▶ _Work item_
With both ends included, repeat exactly the lines of the entries below from the one containing "Quantity | Value |" down to the one containing "Caveats: so large", and no others.

▶ _Dataset excerpts_
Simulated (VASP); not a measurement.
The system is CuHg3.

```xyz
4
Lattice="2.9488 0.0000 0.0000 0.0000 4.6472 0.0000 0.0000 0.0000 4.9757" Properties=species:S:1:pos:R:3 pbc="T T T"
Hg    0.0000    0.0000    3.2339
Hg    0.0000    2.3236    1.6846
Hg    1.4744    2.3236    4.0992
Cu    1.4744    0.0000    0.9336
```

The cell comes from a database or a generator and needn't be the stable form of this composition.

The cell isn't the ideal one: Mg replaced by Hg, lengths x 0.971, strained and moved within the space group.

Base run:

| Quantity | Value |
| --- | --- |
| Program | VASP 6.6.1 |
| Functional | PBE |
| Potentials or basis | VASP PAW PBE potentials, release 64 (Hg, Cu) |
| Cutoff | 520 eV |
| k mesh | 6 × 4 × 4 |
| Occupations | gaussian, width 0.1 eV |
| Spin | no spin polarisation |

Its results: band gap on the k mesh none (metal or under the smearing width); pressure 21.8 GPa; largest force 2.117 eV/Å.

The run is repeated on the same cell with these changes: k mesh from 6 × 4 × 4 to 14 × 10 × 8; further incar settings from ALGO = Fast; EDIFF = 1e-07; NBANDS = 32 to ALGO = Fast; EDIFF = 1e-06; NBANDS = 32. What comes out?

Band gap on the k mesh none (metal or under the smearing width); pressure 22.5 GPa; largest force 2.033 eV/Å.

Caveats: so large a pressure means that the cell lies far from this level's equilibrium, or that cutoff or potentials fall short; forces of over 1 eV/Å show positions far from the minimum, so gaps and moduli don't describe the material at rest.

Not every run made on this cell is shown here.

▶ _Expected answer_
| Quantity | Value |
| --- | --- |
| Program | VASP 6.6.1 |
| Functional | PBE |
| Potentials or basis | VASP PAW PBE potentials, release 64 (Hg, Cu) |
| Cutoff | 520 eV |
| k mesh | 6 × 4 × 4 |
| Occupations | gaussian, width 0.1 eV |
| Spin | no spin polarisation |

Its results: band gap on the k mesh none (metal or under the smearing width); pressure 21.8 GPa; largest force 2.117 eV/Å.

The run is repeated on the same cell with these changes: k mesh from 6 × 4 × 4 to 14 × 10 × 8; further incar settings from ALGO = Fast; EDIFF = 1e-07; NBANDS = 32 to ALGO = Fast; EDIFF = 1e-06; NBANDS = 32. What comes out?

Band gap on the k mesh none (metal or under the smearing width); pressure 22.5 GPa; largest force 2.033 eV/Å.

Caveats: so large a pressure means that the cell lies far from this level's equilibrium, or that cutoff or potentials fall short; forces of over 1 eV/Å show positions far from the minimum, so gaps and moduli don't describe the material at rest.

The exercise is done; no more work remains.